§ **Work item**
Set down all of the data again, character for character.

- - -
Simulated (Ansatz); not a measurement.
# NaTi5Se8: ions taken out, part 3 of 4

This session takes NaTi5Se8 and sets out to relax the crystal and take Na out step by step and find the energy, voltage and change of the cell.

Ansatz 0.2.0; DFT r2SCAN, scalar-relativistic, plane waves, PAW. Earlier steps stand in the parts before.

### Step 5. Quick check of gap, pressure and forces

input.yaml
- - -

§ **Problem solution**
Simulated (Ansatz); not a measurement.
# NaTi5Se8: ions taken out, part 3 of 4

This session takes NaTi5Se8 and sets out to relax the crystal and take Na out step by step and find the energy, voltage and change of the cell.

Ansatz 0.2.0; DFT r2SCAN, scalar-relativistic, plane waves, PAW. Earlier steps stand in the parts before.

### Step 5. Quick check of gap, pressure and forces

input.yaml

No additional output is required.